§ **Excerpted data**:
------------------------------------------------
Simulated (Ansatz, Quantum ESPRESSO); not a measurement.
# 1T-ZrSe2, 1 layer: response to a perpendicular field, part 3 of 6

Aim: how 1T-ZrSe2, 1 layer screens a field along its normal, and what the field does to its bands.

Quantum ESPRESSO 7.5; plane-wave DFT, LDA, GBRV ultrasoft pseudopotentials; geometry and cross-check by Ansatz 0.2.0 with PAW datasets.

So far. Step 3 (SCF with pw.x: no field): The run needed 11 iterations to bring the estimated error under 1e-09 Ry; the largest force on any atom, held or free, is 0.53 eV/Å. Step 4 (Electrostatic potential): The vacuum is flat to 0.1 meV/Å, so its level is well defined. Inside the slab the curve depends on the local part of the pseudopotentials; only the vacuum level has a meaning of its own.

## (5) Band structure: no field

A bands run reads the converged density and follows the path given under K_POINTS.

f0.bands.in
------------------------------------------------

§ **Task item**: When copying the data above, please keep exactly the lines from its first line through the line with "Aim: how 1T-ZrSe2, 1", both ends included, and drop the rest.

§ **Response**:
Simulated (Ansatz, Quantum ESPRESSO); not a measurement.
# 1T-ZrSe2, 1 layer: response to a perpendicular field, part 3 of 6

Aim: how 1T-ZrSe2, 1 layer screens a field along its normal, and what the field does to its bands.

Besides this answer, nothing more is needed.